ACTIVITY - Would you reproduce all of the entries below, character for character?

##############################
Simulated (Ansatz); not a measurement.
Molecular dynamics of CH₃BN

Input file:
##############################

TASK OUTPUT -
Simulated (Ansatz); not a measurement.
Molecular dynamics of CH₃BN

Input file:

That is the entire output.